- **DATASET**:
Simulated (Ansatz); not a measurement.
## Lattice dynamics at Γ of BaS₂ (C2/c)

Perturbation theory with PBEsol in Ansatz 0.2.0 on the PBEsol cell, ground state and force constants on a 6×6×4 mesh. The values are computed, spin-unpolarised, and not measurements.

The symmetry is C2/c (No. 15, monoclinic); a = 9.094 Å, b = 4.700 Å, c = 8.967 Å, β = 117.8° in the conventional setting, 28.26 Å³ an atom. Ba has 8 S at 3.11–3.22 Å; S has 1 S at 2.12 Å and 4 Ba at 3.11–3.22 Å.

- **WORK ORDER**: All of the data above should be set down again exactly.

- **RESPONSE BOX**:
Simulated (Ansatz); not a measurement.
## Lattice dynamics at Γ of BaS₂ (C2/c)

Perturbation theory with PBEsol in Ansatz 0.2.0 on the PBEsol cell, ground state and force constants on a 6×6×4 mesh. The values are computed, spin-unpolarised, and not measurements.

The symmetry is C2/c (No. 15, monoclinic); a = 9.094 Å, b = 4.700 Å, c = 8.967 Å, β = 117.8° in the conventional setting, 28.26 Å³ an atom. Ba has 8 S at 3.11–3.22 Å; S has 1 S at 2.12 Å and 4 Ba at 3.11–3.22 Å.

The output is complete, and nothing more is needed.